····················
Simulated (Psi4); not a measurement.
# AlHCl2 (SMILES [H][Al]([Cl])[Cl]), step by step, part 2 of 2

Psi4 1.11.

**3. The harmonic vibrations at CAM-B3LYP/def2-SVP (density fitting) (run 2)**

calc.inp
····················

## Task item
Transcribe each of the records verbatim.

## Result
Simulated (Psi4); not a measurement.
# AlHCl2 (SMILES [H][Al]([Cl])[Cl]), step by step, part 2 of 2

Psi4 1.11.

**3. The harmonic vibrations at CAM-B3LYP/def2-SVP (density fitting) (run 2)**

calc.inp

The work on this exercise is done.